[Work request] Beginning with the first line, please return the entries exactly through the line that contains "Ansatz 0.2.0; DFT", and leave out all later lines.

[Provided data]
━━━━━━━━━━

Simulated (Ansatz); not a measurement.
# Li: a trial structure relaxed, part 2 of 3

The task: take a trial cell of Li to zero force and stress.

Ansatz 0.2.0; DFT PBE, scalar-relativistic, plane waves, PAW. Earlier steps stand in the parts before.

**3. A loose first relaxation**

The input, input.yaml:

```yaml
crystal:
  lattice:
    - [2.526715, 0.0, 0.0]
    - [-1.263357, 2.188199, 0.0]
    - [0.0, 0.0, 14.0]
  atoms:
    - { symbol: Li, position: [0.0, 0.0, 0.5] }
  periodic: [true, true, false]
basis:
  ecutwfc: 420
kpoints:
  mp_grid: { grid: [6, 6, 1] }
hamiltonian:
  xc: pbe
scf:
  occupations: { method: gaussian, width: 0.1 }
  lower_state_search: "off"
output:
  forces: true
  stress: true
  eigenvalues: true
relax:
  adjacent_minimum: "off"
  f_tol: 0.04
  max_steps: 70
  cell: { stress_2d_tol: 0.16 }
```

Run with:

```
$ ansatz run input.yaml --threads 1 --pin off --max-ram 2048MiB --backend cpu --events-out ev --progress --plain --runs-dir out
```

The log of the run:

━━━━━━━━━━

[Answer space]
Simulated (Ansatz); not a measurement.
# Li: a trial structure relaxed, part 2 of 3

The task: take a trial cell of Li to zero force and stress.

Ansatz 0.2.0; DFT PBE, scalar-relativistic, plane waves, PAW. Earlier steps stand in the parts before.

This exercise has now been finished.